*WORK INSTRUCTION*:
Copy word for word, please, the lines of the entries below running from the one containing "Bond lengths: O1–C2" to the one containing "## 2. The energy", both ends included.

*PROVIDED MATERIAL*:
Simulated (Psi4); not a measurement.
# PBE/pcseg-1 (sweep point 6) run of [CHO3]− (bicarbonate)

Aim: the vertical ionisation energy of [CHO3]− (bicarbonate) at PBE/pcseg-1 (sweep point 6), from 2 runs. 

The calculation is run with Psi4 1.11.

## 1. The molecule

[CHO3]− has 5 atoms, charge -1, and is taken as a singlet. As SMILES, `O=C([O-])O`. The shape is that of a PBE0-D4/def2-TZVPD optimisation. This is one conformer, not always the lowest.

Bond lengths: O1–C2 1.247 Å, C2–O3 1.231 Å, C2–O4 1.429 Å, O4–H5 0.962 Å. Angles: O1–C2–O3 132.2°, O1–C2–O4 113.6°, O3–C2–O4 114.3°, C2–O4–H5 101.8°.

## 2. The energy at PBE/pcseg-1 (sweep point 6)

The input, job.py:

*TASK RESPONSE*:
Bond lengths: O1–C2 1.247 Å, C2–O3 1.231 Å, C2–O4 1.429 Å, O4–H5 0.962 Å. Angles: O1–C2–O3 132.2°, O1–C2–O4 113.6°, O3–C2–O4 114.3°, C2–O4–H5 101.8°.

## 2. The energy at PBE/pcseg-1 (sweep point 6)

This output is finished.